▸ WORK INSTRUCTION
Each line of the data must be copied exactly.

▸ MATERIAL SHOWN
■ ■ ■ ■ ■ ■ ■

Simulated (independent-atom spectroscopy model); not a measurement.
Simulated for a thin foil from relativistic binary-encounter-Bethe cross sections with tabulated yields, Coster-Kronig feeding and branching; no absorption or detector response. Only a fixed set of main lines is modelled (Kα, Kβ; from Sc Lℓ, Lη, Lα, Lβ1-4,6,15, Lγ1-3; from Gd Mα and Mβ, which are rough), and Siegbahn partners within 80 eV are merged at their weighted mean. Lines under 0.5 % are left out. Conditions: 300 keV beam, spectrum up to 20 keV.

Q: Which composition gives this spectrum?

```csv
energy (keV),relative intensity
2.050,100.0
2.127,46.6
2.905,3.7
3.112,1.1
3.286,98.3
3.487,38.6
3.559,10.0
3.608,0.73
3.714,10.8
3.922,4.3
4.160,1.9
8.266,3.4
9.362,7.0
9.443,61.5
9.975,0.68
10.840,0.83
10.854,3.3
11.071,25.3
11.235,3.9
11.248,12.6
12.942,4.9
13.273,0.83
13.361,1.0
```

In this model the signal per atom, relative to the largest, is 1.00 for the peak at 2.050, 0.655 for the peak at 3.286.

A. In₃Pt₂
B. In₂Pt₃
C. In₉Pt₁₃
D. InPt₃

■ ■ ■ ■ ■ ■ ■

▸ TASK ANSWER
Simulated (independent-atom spectroscopy model); not a measurement.
Simulated for a thin foil from relativistic binary-encounter-Bethe cross sections with tabulated yields, Coster-Kronig feeding and branching; no absorption or detector response. Only a fixed set of main lines is modelled (Kα, Kβ; from Sc Lℓ, Lη, Lα, Lβ1-4,6,15, Lγ1-3; from Gd Mα and Mβ, which are rough), and Siegbahn partners within 80 eV are merged at their weighted mean. Lines under 0.5 % are left out. Conditions: 300 keV beam, spectrum up to 20 keV.

Q: Which composition gives this spectrum?

```csv
energy (keV),relative intensity
2.050,100.0
2.127,46.6
2.905,3.7
3.112,1.1
3.286,98.3
3.487,38.6
3.559,10.0
3.608,0.73
3.714,10.8
3.922,4.3
4.160,1.9
8.266,3.4
9.362,7.0
9.443,61.5
9.975,0.68
10.840,0.83
10.854,3.3
11.071,25.3
11.235,3.9
11.248,12.6
12.942,4.9
13.273,0.83
13.361,1.0
```

In this model the signal per atom, relative to the largest, is 1.00 for the peak at 2.050, 0.655 for the peak at 3.286.

A. In₃Pt₂
B. In₂Pt₃
C. In₉Pt₁₃
D. InPt₃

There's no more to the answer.